SUPPLIED MATERIAL Block Start

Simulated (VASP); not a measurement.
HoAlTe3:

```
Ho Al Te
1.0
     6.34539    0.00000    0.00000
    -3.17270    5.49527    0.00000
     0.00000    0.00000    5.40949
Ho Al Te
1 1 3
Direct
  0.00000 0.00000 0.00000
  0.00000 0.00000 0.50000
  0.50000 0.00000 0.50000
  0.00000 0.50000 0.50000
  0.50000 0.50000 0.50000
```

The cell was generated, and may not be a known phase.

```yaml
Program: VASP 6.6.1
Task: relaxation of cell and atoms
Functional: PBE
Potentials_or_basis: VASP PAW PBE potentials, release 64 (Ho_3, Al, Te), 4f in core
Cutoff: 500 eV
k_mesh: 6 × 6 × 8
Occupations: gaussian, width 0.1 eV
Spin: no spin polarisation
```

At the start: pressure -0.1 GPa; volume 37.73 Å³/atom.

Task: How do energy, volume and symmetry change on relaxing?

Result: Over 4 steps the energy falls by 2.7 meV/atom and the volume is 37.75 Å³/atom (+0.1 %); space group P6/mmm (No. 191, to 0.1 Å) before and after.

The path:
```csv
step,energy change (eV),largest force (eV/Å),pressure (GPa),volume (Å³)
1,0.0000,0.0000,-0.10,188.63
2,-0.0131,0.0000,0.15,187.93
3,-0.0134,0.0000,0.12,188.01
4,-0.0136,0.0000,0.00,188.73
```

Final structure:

SUPPLIED MATERIAL Block End

WORK ITEM:
Exactly as they appear, copy the lines of the listing above from the first through the one that contains "Task: How do", and nothing more.

WRITTEN SOLUTION:
Simulated (VASP); not a measurement.
HoAlTe3:

```
Ho Al Te
1.0
     6.34539    0.00000    0.00000
    -3.17270    5.49527    0.00000
     0.00000    0.00000    5.40949
Ho Al Te
1 1 3
Direct
  0.00000 0.00000 0.00000
  0.00000 0.00000 0.50000
  0.50000 0.00000 0.50000
  0.00000 0.50000 0.50000
  0.50000 0.50000 0.50000
```

The cell was generated, and may not be a known phase.

```yaml
Program: VASP 6.6.1
Task: relaxation of cell and atoms
Functional: PBE
Potentials_or_basis: VASP PAW PBE potentials, release 64 (Ho_3, Al, Te), 4f in core
Cutoff: 500 eV
k_mesh: 6 × 6 × 8
Occupations: gaussian, width 0.1 eV
Spin: no spin polarisation
```

At the start: pressure -0.1 GPa; volume 37.73 Å³/atom.

Task: How do energy, volume and symmetry change on relaxing?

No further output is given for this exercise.